• **Activity**: Set every record down again, exactly and completely.

>>

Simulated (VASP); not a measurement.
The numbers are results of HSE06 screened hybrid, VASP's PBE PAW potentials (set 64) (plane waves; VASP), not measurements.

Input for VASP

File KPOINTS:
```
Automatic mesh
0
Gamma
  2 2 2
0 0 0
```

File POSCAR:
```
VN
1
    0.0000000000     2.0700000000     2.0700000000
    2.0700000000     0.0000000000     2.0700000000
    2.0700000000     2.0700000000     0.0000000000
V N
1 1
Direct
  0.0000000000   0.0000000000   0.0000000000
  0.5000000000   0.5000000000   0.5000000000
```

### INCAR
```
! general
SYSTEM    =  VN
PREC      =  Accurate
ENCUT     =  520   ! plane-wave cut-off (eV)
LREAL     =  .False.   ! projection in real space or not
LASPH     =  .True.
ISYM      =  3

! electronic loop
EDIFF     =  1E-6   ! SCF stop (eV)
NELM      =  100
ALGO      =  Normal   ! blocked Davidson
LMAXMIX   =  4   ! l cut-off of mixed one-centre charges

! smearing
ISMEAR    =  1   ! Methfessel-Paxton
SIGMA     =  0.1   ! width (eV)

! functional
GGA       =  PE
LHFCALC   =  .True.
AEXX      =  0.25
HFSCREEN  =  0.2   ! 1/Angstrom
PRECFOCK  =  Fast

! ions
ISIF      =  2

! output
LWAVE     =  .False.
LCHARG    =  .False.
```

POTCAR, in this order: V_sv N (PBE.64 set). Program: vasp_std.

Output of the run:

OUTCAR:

<<

• **Response box**:
Simulated (VASP); not a measurement.
The numbers are results of HSE06 screened hybrid, VASP's PBE PAW potentials (set 64) (plane waves; VASP), not measurements.

Input for VASP

File KPOINTS:
```
Automatic mesh
0
Gamma
  2 2 2
0 0 0
```

File POSCAR:
```
VN
1
    0.0000000000     2.0700000000     2.0700000000
    2.0700000000     0.0000000000     2.0700000000
    2.0700000000     2.0700000000     0.0000000000
V N
1 1
Direct
  0.0000000000   0.0000000000   0.0000000000
  0.5000000000   0.5000000000   0.5000000000
```

### INCAR
```
! general
SYSTEM    =  VN
PREC      =  Accurate
ENCUT     =  520   ! plane-wave cut-off (eV)
LREAL     =  .False.   ! projection in real space or not
LASPH     =  .True.
ISYM      =  3

! electronic loop
EDIFF     =  1E-6   ! SCF stop (eV)
NELM      =  100
ALGO      =  Normal   ! blocked Davidson
LMAXMIX   =  4   ! l cut-off of mixed one-centre charges

! smearing
ISMEAR    =  1   ! Methfessel-Paxton
SIGMA     =  0.1   ! width (eV)

! functional
GGA       =  PE
LHFCALC   =  .True.
AEXX      =  0.25
HFSCREEN  =  0.2   ! 1/Angstrom
PRECFOCK  =  Fast

! ions
ISIF      =  2

! output
LWAVE     =  .False.
LCHARG    =  .False.
```

POTCAR, in this order: V_sv N (PBE.64 set). Program: vasp_std.

Output of the run:

OUTCAR:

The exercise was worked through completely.